_Given entries:_
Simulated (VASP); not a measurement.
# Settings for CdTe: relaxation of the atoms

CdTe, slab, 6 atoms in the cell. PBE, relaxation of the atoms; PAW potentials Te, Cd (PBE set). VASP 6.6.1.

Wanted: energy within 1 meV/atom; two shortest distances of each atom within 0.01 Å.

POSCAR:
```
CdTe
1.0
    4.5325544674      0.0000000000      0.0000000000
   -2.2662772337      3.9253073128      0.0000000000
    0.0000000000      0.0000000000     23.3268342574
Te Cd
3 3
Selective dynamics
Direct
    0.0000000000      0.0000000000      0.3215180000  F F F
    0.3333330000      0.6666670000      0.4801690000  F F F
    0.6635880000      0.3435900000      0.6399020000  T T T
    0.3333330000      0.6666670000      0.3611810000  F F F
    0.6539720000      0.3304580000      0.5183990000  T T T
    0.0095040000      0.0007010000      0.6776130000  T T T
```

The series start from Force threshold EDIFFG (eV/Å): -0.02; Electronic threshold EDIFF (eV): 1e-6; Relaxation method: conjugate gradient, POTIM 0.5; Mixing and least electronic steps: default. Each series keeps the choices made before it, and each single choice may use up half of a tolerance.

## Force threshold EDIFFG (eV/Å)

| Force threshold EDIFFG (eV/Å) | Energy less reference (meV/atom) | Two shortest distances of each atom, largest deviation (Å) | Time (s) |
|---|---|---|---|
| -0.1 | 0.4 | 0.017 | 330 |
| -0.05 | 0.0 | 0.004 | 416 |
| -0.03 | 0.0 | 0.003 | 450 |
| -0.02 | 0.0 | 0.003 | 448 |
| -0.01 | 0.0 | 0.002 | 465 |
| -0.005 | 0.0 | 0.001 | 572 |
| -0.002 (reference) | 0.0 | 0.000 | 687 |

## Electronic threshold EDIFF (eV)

_Required action:_ Print the first line of the records above and each line after it, exactly, through the line with "CdTe, slab, 6".

_Response area:_
Simulated (VASP); not a measurement.
# Settings for CdTe: relaxation of the atoms

CdTe, slab, 6 atoms in the cell. PBE, relaxation of the atoms; PAW potentials Te, Cd (PBE set). VASP 6.6.1.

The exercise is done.